> Source material:
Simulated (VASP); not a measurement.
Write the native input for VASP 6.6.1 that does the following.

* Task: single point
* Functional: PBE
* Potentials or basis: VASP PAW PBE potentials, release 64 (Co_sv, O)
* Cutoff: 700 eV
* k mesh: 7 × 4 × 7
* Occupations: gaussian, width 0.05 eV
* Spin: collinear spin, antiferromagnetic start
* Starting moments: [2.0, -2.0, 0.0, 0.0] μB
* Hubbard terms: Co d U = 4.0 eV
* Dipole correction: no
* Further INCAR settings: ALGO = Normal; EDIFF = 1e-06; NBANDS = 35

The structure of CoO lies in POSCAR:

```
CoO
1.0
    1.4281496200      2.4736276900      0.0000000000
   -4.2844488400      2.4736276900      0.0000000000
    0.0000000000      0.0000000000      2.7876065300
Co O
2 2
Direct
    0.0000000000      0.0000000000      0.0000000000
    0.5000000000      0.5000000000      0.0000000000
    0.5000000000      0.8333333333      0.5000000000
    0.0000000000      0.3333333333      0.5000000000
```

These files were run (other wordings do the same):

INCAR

> Activity: Please, from the material above, copy only the lines from the line with "The structure of" up to and including the line with "These files were", exactly as written.

> Your response:
The structure of CoO lies in POSCAR:

```
CoO
1.0
    1.4281496200      2.4736276900      0.0000000000
   -4.2844488400      2.4736276900      0.0000000000
    0.0000000000      0.0000000000      2.7876065300
Co O
2 2
Direct
    0.0000000000      0.0000000000      0.0000000000
    0.5000000000      0.5000000000      0.0000000000
    0.5000000000      0.8333333333      0.5000000000
    0.0000000000      0.3333333333      0.5000000000
```

These files were run (other wordings do the same):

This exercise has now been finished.